==============================

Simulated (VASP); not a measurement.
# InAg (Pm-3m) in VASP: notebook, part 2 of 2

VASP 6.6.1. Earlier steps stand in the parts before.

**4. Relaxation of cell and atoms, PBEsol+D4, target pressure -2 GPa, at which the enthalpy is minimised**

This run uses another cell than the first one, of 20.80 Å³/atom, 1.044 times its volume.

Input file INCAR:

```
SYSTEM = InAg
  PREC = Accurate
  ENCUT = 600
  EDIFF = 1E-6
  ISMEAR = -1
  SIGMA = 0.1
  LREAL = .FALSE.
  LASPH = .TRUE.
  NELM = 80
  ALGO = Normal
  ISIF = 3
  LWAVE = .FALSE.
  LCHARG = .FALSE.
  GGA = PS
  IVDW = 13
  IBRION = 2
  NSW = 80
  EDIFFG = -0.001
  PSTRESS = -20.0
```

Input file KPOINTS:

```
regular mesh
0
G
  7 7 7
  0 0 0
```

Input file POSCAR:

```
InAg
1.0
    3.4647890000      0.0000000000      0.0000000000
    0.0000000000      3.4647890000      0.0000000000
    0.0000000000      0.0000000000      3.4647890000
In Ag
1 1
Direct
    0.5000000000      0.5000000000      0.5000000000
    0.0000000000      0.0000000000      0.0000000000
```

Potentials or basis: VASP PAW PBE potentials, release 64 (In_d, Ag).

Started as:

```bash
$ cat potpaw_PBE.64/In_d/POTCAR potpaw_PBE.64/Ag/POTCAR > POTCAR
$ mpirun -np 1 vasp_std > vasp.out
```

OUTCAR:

==============================

_EXERCISE_.
Only an exact copy of the listing above, from its first line up to and including the line with "enthalpy is minimised**", counts as the answer.

_ANSWER BOX_.
Simulated (VASP); not a measurement.
# InAg (Pm-3m) in VASP: notebook, part 2 of 2

VASP 6.6.1. Earlier steps stand in the parts before.

**4. Relaxation of cell and atoms, PBEsol+D4, target pressure -2 GPa, at which the enthalpy is minimised**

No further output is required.